Work task:
Starting at the first line of the listing below and ending at the line with "# Ta2Br6Ag2, PBE0: a", copy each line exactly.

⁂

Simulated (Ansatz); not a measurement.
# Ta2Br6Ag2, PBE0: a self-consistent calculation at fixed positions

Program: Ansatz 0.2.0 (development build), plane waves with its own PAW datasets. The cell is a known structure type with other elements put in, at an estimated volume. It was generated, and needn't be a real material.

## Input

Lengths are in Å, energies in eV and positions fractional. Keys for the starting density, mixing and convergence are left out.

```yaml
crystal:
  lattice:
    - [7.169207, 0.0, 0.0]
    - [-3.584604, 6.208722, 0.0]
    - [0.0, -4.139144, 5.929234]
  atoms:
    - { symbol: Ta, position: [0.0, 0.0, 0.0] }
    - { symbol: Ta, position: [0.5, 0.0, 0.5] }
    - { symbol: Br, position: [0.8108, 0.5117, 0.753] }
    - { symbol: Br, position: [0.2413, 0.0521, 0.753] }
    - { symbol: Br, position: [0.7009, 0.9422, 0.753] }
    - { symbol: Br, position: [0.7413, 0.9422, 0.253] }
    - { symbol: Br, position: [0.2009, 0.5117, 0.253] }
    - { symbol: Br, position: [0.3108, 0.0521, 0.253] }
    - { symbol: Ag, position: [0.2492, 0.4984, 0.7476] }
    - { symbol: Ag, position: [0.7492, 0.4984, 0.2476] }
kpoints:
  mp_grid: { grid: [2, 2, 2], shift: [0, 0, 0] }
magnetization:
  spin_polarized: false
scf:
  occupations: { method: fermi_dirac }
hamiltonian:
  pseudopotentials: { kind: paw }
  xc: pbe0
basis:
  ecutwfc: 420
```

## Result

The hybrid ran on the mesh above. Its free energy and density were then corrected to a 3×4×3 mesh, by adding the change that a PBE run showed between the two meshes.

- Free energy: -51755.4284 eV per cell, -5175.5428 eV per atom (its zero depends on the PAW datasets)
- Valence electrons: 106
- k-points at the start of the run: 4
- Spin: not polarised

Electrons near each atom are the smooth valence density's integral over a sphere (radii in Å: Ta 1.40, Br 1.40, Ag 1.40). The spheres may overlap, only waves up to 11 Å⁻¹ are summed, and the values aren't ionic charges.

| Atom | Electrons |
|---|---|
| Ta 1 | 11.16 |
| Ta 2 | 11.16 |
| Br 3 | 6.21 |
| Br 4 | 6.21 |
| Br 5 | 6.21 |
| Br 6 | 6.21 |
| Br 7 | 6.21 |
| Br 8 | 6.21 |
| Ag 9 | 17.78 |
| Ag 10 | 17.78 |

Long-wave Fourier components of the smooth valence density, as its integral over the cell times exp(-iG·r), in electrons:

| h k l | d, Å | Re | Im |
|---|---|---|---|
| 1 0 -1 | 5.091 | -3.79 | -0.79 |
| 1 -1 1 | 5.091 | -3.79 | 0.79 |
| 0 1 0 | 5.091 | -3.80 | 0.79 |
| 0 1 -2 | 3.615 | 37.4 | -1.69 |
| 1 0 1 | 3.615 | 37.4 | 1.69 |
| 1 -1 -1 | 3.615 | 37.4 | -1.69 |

⁂

Your response:
Simulated (Ansatz); not a measurement.
# Ta2Br6Ag2, PBE0: a self-consistent calculation at fixed positions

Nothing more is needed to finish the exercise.